·····
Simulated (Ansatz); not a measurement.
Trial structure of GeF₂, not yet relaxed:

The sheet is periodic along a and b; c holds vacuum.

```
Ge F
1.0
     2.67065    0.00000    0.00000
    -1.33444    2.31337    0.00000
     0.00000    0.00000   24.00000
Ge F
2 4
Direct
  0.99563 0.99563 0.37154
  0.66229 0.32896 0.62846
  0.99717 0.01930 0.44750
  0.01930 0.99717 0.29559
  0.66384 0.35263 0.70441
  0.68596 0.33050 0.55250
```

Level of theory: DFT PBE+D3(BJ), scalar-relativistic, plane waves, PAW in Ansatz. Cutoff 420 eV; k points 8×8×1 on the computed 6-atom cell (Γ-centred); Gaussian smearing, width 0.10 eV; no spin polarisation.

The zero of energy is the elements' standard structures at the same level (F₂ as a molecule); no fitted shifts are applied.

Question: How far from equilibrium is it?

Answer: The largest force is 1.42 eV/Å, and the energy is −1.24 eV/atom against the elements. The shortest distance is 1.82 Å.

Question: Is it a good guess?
·····

ACTIVITY: With every line intact, output the listing above exactly.

TASK OUTPUT:
Simulated (Ansatz); not a measurement.
Trial structure of GeF₂, not yet relaxed:

The sheet is periodic along a and b; c holds vacuum.

```
Ge F
1.0
     2.67065    0.00000    0.00000
    -1.33444    2.31337    0.00000
     0.00000    0.00000   24.00000
Ge F
2 4
Direct
  0.99563 0.99563 0.37154
  0.66229 0.32896 0.62846
  0.99717 0.01930 0.44750
  0.01930 0.99717 0.29559
  0.66384 0.35263 0.70441
  0.68596 0.33050 0.55250
```

Level of theory: DFT PBE+D3(BJ), scalar-relativistic, plane waves, PAW in Ansatz. Cutoff 420 eV; k points 8×8×1 on the computed 6-atom cell (Γ-centred); Gaussian smearing, width 0.10 eV; no spin polarisation.

The zero of energy is the elements' standard structures at the same level (F₂ as a molecule); no fitted shifts are applied.

Question: How far from equilibrium is it?

Answer: The largest force is 1.42 eV/Å, and the energy is −1.24 eV/atom against the elements. The shortest distance is 1.82 Å.

Question: Is it a good guess?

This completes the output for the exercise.